Entries shown
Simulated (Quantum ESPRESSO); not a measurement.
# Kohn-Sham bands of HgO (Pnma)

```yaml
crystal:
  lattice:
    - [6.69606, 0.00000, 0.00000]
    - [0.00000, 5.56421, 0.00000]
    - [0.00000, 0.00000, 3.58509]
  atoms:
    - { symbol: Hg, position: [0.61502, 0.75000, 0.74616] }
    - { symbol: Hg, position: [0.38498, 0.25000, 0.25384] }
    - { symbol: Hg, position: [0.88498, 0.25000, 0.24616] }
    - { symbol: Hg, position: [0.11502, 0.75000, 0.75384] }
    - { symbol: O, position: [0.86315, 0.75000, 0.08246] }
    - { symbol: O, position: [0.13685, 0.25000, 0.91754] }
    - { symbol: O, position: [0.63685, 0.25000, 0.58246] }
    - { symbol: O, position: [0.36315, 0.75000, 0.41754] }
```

Exercise
Copy the records above, keeping every word the same.

Problem solution
Simulated (Quantum ESPRESSO); not a measurement.
# Kohn-Sham bands of HgO (Pnma)

```yaml
crystal:
  lattice:
    - [6.69606, 0.00000, 0.00000]
    - [0.00000, 5.56421, 0.00000]
    - [0.00000, 0.00000, 3.58509]
  atoms:
    - { symbol: Hg, position: [0.61502, 0.75000, 0.74616] }
    - { symbol: Hg, position: [0.38498, 0.25000, 0.25384] }
    - { symbol: Hg, position: [0.88498, 0.25000, 0.24616] }
    - { symbol: Hg, position: [0.11502, 0.75000, 0.75384] }
    - { symbol: O, position: [0.86315, 0.75000, 0.08246] }
    - { symbol: O, position: [0.13685, 0.25000, 0.91754] }
    - { symbol: O, position: [0.63685, 0.25000, 0.58246] }
    - { symbol: O, position: [0.36315, 0.75000, 0.41754] }
```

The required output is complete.